▶ LISTED ENTRIES
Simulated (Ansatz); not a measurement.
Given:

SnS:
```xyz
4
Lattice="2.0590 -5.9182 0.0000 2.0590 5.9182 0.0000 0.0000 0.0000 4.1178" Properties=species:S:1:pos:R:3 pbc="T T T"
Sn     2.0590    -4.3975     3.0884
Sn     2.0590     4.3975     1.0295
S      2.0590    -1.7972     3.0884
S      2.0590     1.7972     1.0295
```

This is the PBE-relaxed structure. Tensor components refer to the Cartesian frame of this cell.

▶ WORK REQUEST
Copy all of the listing above exactly, please.

▶ EXERCISE SOLUTION
Simulated (Ansatz); not a measurement.
Given:

SnS:
```xyz
4
Lattice="2.0590 -5.9182 0.0000 2.0590 5.9182 0.0000 0.0000 0.0000 4.1178" Properties=species:S:1:pos:R:3 pbc="T T T"
Sn     2.0590    -4.3975     3.0884
Sn     2.0590     4.3975     1.0295
S      2.0590    -1.7972     3.0884
S      2.0590     1.7972     1.0295
```

This is the PBE-relaxed structure. Tensor components refer to the Cartesian frame of this cell.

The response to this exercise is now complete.